Data for analysis:
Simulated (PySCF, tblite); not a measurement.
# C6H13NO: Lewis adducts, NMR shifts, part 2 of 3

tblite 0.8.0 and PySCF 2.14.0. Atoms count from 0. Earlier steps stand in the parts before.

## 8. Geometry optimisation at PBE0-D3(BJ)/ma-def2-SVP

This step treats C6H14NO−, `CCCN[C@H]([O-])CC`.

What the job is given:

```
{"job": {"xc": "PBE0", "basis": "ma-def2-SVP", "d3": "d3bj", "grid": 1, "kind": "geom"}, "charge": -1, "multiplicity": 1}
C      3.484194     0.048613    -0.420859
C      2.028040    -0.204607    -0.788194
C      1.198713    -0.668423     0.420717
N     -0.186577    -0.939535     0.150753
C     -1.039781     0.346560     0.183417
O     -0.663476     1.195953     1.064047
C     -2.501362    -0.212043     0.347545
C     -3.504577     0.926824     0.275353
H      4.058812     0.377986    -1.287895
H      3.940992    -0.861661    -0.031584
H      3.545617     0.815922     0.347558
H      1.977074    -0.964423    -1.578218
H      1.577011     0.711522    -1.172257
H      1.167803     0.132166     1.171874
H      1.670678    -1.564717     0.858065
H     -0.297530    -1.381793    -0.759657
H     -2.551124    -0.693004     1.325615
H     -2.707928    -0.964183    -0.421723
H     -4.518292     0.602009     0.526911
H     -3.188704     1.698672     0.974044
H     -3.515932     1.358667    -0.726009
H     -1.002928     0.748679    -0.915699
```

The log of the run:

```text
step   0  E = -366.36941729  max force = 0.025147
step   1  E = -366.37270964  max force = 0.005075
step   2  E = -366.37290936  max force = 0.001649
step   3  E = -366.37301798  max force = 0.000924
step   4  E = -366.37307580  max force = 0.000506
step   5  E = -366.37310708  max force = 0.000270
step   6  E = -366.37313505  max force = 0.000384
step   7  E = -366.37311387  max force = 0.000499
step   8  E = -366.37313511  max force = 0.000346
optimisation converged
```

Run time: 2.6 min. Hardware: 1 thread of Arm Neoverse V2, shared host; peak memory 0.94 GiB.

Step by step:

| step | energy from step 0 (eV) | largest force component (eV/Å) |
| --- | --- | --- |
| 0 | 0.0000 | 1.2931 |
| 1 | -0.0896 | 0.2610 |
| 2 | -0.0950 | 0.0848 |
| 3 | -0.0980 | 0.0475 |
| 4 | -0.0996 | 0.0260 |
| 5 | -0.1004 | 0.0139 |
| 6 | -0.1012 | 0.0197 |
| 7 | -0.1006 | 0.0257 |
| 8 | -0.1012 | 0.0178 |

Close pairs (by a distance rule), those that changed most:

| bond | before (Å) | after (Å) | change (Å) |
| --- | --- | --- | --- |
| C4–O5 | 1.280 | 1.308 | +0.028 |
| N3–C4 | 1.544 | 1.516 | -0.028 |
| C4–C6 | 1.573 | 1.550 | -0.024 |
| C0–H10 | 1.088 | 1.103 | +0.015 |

Requirement: Start with the first line of the data and print every line exactly. The line containing "## 8. Geometry" is the last one to include.

Exercise solution:
Simulated (PySCF, tblite); not a measurement.
# C6H13NO: Lewis adducts, NMR shifts, part 2 of 3

tblite 0.8.0 and PySCF 2.14.0. Atoms count from 0. Earlier steps stand in the parts before.

## 8. Geometry optimisation at PBE0-D3(BJ)/ma-def2-SVP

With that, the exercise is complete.